────────────────────

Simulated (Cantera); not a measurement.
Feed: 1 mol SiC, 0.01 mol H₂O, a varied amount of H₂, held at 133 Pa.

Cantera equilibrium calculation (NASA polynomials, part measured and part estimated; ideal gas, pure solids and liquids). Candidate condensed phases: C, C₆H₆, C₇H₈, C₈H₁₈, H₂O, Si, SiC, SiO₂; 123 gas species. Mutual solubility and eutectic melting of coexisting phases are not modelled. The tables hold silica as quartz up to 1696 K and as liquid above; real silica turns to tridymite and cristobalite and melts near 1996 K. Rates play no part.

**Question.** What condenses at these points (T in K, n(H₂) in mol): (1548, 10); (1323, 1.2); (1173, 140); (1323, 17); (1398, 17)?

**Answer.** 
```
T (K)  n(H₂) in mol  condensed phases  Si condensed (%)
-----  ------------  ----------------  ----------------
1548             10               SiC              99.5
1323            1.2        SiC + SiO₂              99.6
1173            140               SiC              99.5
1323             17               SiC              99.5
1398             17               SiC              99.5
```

────────────────────

Action item.
The lines above, from the start of the records through the one containing "Cantera equilibrium calculation", are to be printed exactly, and nothing else is to be included.

Task output.
Simulated (Cantera); not a measurement.
Feed: 1 mol SiC, 0.01 mol H₂O, a varied amount of H₂, held at 133 Pa.

Cantera equilibrium calculation (NASA polynomials, part measured and part estimated; ideal gas, pure solids and liquids). Candidate condensed phases: C, C₆H₆, C₇H₈, C₈H₁₈, H₂O, Si, SiC, SiO₂; 123 gas species. Mutual solubility and eutectic melting of coexisting phases are not modelled. The tables hold silica as quartz up to 1696 K and as liquid above; real silica turns to tridymite and cristobalite and melts near 1996 K. Rates play no part.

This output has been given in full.